• [Source information]:
== Segment start ==

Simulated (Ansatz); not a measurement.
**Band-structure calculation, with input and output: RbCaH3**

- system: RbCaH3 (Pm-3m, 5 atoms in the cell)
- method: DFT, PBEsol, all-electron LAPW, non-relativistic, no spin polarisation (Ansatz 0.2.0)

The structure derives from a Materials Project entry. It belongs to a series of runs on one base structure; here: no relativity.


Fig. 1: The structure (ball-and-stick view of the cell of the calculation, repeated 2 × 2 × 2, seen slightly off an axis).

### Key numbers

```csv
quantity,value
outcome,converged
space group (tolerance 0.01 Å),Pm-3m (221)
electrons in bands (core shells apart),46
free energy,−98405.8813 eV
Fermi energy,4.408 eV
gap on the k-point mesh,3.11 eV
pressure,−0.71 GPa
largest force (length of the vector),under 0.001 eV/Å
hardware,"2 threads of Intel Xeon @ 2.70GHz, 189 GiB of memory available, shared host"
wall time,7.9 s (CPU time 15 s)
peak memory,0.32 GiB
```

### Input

== Segment end ==

• [Work task]: Reproduce all the entries above. Match them exactly.

• [Written solution]:
Simulated (Ansatz); not a measurement.
**Band-structure calculation, with input and output: RbCaH3**

- system: RbCaH3 (Pm-3m, 5 atoms in the cell)
- method: DFT, PBEsol, all-electron LAPW, non-relativistic, no spin polarisation (Ansatz 0.2.0)

The structure derives from a Materials Project entry. It belongs to a series of runs on one base structure; here: no relativity.


Fig. 1: The structure (ball-and-stick view of the cell of the calculation, repeated 2 × 2 × 2, seen slightly off an axis).

### Key numbers

```csv
quantity,value
outcome,converged
space group (tolerance 0.01 Å),Pm-3m (221)
electrons in bands (core shells apart),46
free energy,−98405.8813 eV
Fermi energy,4.408 eV
gap on the k-point mesh,3.11 eV
pressure,−0.71 GPa
largest force (length of the vector),under 0.001 eV/Å
hardware,"2 threads of Intel Xeon @ 2.70GHz, 189 GiB of memory available, shared host"
wall time,7.9 s (CPU time 15 s)
peak memory,0.32 GiB
```

### Input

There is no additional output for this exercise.